● **Data provided**
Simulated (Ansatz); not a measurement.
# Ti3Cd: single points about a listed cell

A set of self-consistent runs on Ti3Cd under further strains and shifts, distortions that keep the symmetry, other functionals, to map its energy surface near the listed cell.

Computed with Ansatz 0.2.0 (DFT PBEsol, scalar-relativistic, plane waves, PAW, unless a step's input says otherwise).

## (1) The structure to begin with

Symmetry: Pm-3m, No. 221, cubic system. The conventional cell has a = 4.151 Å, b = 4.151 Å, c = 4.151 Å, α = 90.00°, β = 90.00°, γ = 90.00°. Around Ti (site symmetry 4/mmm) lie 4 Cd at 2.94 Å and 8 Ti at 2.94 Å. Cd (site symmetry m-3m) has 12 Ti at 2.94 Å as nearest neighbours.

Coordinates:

● **Work task**
Each line from the top of the material above, through the one that contains "## (1) The structure to begin with", should be restated word for word.

● **Answer box**
Simulated (Ansatz); not a measurement.
# Ti3Cd: single points about a listed cell

A set of self-consistent runs on Ti3Cd under further strains and shifts, distortions that keep the symmetry, other functionals, to map its energy surface near the listed cell.

Computed with Ansatz 0.2.0 (DFT PBEsol, scalar-relativistic, plane waves, PAW, unless a step's input says otherwise).

## (1) The structure to begin with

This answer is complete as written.